+--

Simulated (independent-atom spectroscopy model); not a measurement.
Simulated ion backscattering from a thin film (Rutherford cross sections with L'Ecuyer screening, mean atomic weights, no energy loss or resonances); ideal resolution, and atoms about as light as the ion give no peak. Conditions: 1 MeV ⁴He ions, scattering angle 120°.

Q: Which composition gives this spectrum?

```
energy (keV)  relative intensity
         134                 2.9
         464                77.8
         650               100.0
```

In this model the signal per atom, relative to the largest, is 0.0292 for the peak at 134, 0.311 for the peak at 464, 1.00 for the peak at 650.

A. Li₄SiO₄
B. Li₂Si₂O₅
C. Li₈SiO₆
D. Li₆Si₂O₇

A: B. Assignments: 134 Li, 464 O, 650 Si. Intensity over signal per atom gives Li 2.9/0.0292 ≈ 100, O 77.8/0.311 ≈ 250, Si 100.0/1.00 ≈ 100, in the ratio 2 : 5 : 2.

+--

REQUIREMENT:
Your answer should consist solely of the lines above from the line with "In this model" to the line with "D. Li₆Si₂O₇", both included, reproduced exactly.

TASK RESULT:
In this model the signal per atom, relative to the largest, is 0.0292 for the peak at 134, 0.311 for the peak at 464, 1.00 for the peak at 650.

A. Li₄SiO₄
B. Li₂Si₂O₅
C. Li₈SiO₆
D. Li₆Si₂O₇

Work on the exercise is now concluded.